SUPPLIED DATA:
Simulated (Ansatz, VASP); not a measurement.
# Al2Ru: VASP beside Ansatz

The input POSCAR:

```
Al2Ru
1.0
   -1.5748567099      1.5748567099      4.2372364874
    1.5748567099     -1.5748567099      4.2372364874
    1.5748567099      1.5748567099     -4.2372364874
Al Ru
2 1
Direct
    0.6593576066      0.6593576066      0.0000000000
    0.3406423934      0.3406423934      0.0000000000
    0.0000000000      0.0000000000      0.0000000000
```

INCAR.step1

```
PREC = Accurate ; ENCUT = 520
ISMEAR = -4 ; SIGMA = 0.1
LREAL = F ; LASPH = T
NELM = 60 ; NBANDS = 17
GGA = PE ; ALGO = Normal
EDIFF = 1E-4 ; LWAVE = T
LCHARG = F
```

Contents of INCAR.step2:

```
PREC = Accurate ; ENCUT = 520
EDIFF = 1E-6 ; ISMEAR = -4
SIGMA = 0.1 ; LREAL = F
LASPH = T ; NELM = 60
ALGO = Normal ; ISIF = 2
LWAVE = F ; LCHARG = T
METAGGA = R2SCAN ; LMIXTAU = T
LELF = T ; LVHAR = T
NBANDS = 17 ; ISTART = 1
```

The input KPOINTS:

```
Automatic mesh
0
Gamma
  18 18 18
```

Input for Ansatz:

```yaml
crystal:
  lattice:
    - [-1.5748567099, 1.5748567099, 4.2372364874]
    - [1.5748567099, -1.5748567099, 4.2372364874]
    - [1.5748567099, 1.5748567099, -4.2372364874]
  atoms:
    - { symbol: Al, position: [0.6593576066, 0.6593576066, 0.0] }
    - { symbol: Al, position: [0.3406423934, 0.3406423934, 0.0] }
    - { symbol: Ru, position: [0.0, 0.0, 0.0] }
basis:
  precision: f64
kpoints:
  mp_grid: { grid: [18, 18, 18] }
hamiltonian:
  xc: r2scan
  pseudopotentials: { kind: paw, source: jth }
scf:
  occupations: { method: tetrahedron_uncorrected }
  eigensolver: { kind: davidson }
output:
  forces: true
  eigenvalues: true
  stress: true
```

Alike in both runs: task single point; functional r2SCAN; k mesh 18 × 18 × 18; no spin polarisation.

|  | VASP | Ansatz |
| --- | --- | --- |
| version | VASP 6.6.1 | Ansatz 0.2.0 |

WORK INSTRUCTION:
If a line falls between the first line of the records and the line containing "Alike in both", inclusive, repeat it exactly; leave out all others.

EXERCISE OUTPUT:
Simulated (Ansatz, VASP); not a measurement.
# Al2Ru: VASP beside Ansatz

The input POSCAR:

```
Al2Ru
1.0
   -1.5748567099      1.5748567099      4.2372364874
    1.5748567099     -1.5748567099      4.2372364874
    1.5748567099      1.5748567099     -4.2372364874
Al Ru
2 1
Direct
    0.6593576066      0.6593576066      0.0000000000
    0.3406423934      0.3406423934      0.0000000000
    0.0000000000      0.0000000000      0.0000000000
```

INCAR.step1

```
PREC = Accurate ; ENCUT = 520
ISMEAR = -4 ; SIGMA = 0.1
LREAL = F ; LASPH = T
NELM = 60 ; NBANDS = 17
GGA = PE ; ALGO = Normal
EDIFF = 1E-4 ; LWAVE = T
LCHARG = F
```

Contents of INCAR.step2:

```
PREC = Accurate ; ENCUT = 520
EDIFF = 1E-6 ; ISMEAR = -4
SIGMA = 0.1 ; LREAL = F
LASPH = T ; NELM = 60
ALGO = Normal ; ISIF = 2
LWAVE = F ; LCHARG = T
METAGGA = R2SCAN ; LMIXTAU = T
LELF = T ; LVHAR = T
NBANDS = 17 ; ISTART = 1
```

The input KPOINTS:

```
Automatic mesh
0
Gamma
  18 18 18
```

Input for Ansatz:

```yaml
crystal:
  lattice:
    - [-1.5748567099, 1.5748567099, 4.2372364874]
    - [1.5748567099, -1.5748567099, 4.2372364874]
    - [1.5748567099, 1.5748567099, -4.2372364874]
  atoms:
    - { symbol: Al, position: [0.6593576066, 0.6593576066, 0.0] }
    - { symbol: Al, position: [0.3406423934, 0.3406423934, 0.0] }
    - { symbol: Ru, position: [0.0, 0.0, 0.0] }
basis:
  precision: f64
kpoints:
  mp_grid: { grid: [18, 18, 18] }
hamiltonian:
  xc: r2scan
  pseudopotentials: { kind: paw, source: jth }
scf:
  occupations: { method: tetrahedron_uncorrected }
  eigensolver: { kind: davidson }
output:
  forces: true
  eigenvalues: true
  stress: true
```

Alike in both runs: task single point; functional r2SCAN; k mesh 18 × 18 × 18; no spin polarisation.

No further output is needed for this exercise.